Available data START

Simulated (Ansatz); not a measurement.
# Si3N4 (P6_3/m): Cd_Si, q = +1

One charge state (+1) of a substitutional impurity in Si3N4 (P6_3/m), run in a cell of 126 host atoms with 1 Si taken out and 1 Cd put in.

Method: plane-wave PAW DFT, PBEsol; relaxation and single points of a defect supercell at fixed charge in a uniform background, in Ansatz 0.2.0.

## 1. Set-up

Available data END

• **Requirement**
Produce an exact copy of all the records.

• **Written response**
Simulated (Ansatz); not a measurement.
# Si3N4 (P6_3/m): Cd_Si, q = +1

One charge state (+1) of a substitutional impurity in Si3N4 (P6_3/m), run in a cell of 126 host atoms with 1 Si taken out and 1 Cd put in.

Method: plane-wave PAW DFT, PBEsol; relaxation and single points of a defect supercell at fixed charge in a uniform background, in Ansatz 0.2.0.

## 1. Set-up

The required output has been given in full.